....................

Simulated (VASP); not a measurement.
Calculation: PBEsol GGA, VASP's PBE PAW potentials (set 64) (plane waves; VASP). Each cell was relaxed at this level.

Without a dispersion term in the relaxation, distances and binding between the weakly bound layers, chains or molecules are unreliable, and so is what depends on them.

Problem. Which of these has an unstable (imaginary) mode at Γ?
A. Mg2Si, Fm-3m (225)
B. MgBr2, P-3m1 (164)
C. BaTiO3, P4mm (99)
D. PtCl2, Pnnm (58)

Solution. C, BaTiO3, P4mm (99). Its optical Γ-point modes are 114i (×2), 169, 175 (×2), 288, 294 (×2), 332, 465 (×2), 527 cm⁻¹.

....................

REQUIRED ACTION >>
Take the listing from its first line to the line containing "Without a dispersion". Reproduce those lines exactly and nothing else.

EXERCISE RESULT >>
Simulated (VASP); not a measurement.
Calculation: PBEsol GGA, VASP's PBE PAW potentials (set 64) (plane waves; VASP). Each cell was relaxed at this level.

Without a dispersion term in the relaxation, distances and binding between the weakly bound layers, chains or molecules are unreliable, and so is what depends on them.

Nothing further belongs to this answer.